--

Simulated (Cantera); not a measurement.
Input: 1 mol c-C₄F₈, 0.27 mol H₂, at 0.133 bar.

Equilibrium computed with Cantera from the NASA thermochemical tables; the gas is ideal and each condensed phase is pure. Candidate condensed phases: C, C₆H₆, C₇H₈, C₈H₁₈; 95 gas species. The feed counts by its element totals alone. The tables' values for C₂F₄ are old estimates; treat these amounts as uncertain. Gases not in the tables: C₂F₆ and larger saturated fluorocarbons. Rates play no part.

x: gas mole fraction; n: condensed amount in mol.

--

» WORK REQUEST: Word for word, reproduce the lines of the listing from the first one through the line containing "Input: 1 mol", and no more.

» YOUR RESPONSE:
Simulated (Cantera); not a measurement.
Input: 1 mol c-C₄F₈, 0.27 mol H₂, at 0.133 bar.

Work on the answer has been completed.